[MATERIAL PROVIDED]
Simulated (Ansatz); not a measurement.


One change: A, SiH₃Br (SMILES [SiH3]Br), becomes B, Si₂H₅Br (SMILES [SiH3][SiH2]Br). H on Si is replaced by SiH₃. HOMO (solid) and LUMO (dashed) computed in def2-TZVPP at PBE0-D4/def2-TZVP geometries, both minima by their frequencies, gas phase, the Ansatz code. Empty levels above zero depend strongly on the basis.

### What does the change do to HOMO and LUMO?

[REQUIRED ACTION] Repeat the material exactly, please, so that each line matches its source.

[SOLUTION]
Simulated (Ansatz); not a measurement.


One change: A, SiH₃Br (SMILES [SiH3]Br), becomes B, Si₂H₅Br (SMILES [SiH3][SiH2]Br). H on Si is replaced by SiH₃. HOMO (solid) and LUMO (dashed) computed in def2-TZVPP at PBE0-D4/def2-TZVP geometries, both minima by their frequencies, gas phase, the Ansatz code. Empty levels above zero depend strongly on the basis.

### What does the change do to HOMO and LUMO?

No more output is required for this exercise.